+ + + + + + +

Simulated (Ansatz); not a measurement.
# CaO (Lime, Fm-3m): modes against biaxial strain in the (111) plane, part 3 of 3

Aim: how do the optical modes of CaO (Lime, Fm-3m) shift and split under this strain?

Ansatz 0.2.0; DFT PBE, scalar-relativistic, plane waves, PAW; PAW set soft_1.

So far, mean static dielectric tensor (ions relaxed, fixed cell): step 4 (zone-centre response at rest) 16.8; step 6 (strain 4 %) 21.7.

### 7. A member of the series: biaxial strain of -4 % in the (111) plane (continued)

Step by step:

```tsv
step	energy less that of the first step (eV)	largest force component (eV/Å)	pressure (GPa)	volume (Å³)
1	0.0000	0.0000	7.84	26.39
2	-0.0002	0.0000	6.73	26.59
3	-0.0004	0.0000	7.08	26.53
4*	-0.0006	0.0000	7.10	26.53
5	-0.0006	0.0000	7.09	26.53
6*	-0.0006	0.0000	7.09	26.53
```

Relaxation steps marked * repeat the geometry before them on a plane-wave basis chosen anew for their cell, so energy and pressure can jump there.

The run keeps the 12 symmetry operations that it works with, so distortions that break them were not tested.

+ + + + + + +

◆ Task item:
Given the data above, transcribe exactly the lines from the one containing "### 7. A member" down to the one containing "Relaxation steps marked", and no others.

◆ Response:
### 7. A member of the series: biaxial strain of -4 % in the (111) plane (continued)

Step by step:

```tsv
step	energy less that of the first step (eV)	largest force component (eV/Å)	pressure (GPa)	volume (Å³)
1	0.0000	0.0000	7.84	26.39
2	-0.0002	0.0000	6.73	26.59
3	-0.0004	0.0000	7.08	26.53
4*	-0.0006	0.0000	7.10	26.53
5	-0.0006	0.0000	7.09	26.53
6*	-0.0006	0.0000	7.09	26.53
```

Relaxation steps marked * repeat the geometry before them on a plane-wave basis chosen anew for their cell, so energy and pressure can jump there.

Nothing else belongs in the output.